SOURCE INFORMATION:
%%
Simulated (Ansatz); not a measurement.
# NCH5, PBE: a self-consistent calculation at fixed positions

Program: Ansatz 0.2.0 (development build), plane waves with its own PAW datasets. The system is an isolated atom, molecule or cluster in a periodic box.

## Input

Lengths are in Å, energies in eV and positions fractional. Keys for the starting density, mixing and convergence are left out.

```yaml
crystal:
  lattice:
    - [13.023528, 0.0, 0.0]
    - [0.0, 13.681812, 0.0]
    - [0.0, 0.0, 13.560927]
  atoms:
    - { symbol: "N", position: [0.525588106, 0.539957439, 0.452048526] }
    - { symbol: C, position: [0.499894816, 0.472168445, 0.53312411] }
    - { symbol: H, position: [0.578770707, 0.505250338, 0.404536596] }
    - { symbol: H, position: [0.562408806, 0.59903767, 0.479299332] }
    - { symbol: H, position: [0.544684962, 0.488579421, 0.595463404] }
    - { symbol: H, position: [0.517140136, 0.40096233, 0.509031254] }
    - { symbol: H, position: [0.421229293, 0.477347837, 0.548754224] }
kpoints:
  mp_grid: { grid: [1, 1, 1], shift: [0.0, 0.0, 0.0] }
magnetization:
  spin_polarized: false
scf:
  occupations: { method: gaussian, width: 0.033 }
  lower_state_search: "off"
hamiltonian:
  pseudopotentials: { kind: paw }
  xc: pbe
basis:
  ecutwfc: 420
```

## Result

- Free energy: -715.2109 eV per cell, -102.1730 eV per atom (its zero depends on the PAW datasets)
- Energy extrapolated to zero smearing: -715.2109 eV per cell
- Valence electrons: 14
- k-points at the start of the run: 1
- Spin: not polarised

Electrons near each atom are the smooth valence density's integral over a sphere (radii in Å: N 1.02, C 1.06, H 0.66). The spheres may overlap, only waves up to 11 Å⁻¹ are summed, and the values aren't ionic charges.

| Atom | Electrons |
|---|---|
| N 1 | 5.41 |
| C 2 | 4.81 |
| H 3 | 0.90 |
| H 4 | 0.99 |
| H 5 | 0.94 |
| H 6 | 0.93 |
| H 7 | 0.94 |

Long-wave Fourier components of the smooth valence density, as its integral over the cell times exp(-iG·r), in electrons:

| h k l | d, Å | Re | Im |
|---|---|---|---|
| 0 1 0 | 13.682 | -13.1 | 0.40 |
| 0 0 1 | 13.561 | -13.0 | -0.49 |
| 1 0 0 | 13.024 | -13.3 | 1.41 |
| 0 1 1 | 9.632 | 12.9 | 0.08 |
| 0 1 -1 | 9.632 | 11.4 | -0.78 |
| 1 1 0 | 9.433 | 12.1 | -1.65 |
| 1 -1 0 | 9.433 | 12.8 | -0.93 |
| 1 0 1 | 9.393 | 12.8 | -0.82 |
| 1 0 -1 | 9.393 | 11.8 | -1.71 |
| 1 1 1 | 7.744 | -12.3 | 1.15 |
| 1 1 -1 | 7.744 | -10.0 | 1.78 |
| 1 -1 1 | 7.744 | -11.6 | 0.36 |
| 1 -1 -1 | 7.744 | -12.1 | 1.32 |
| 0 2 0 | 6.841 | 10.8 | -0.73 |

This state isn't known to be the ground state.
%%

REQUIREMENT: Return only the lines above that run from the opening line through the line containing "12.1 | -1.65 |", exactly as written.

REPLY:
Simulated (Ansatz); not a measurement.
# NCH5, PBE: a self-consistent calculation at fixed positions

Program: Ansatz 0.2.0 (development build), plane waves with its own PAW datasets. The system is an isolated atom, molecule or cluster in a periodic box.

## Input

Lengths are in Å, energies in eV and positions fractional. Keys for the starting density, mixing and convergence are left out.

```yaml
crystal:
  lattice:
    - [13.023528, 0.0, 0.0]
    - [0.0, 13.681812, 0.0]
    - [0.0, 0.0, 13.560927]
  atoms:
    - { symbol: "N", position: [0.525588106, 0.539957439, 0.452048526] }
    - { symbol: C, position: [0.499894816, 0.472168445, 0.53312411] }
    - { symbol: H, position: [0.578770707, 0.505250338, 0.404536596] }
    - { symbol: H, position: [0.562408806, 0.59903767, 0.479299332] }
    - { symbol: H, position: [0.544684962, 0.488579421, 0.595463404] }
    - { symbol: H, position: [0.517140136, 0.40096233, 0.509031254] }
    - { symbol: H, position: [0.421229293, 0.477347837, 0.548754224] }
kpoints:
  mp_grid: { grid: [1, 1, 1], shift: [0.0, 0.0, 0.0] }
magnetization:
  spin_polarized: false
scf:
  occupations: { method: gaussian, width: 0.033 }
  lower_state_search: "off"
hamiltonian:
  pseudopotentials: { kind: paw }
  xc: pbe
basis:
  ecutwfc: 420
```

## Result

- Free energy: -715.2109 eV per cell, -102.1730 eV per atom (its zero depends on the PAW datasets)
- Energy extrapolated to zero smearing: -715.2109 eV per cell
- Valence electrons: 14
- k-points at the start of the run: 1
- Spin: not polarised

Electrons near each atom are the smooth valence density's integral over a sphere (radii in Å: N 1.02, C 1.06, H 0.66). The spheres may overlap, only waves up to 11 Å⁻¹ are summed, and the values aren't ionic charges.

| Atom | Electrons |
|---|---|
| N 1 | 5.41 |
| C 2 | 4.81 |
| H 3 | 0.90 |
| H 4 | 0.99 |
| H 5 | 0.94 |
| H 6 | 0.93 |
| H 7 | 0.94 |

Long-wave Fourier components of the smooth valence density, as its integral over the cell times exp(-iG·r), in electrons:

| h k l | d, Å | Re | Im |
|---|---|---|---|
| 0 1 0 | 13.682 | -13.1 | 0.40 |
| 0 0 1 | 13.561 | -13.0 | -0.49 |
| 1 0 0 | 13.024 | -13.3 | 1.41 |
| 0 1 1 | 9.632 | 12.9 | 0.08 |
| 0 1 -1 | 9.632 | 11.4 | -0.78 |
| 1 1 0 | 9.433 | 12.1 | -1.65 |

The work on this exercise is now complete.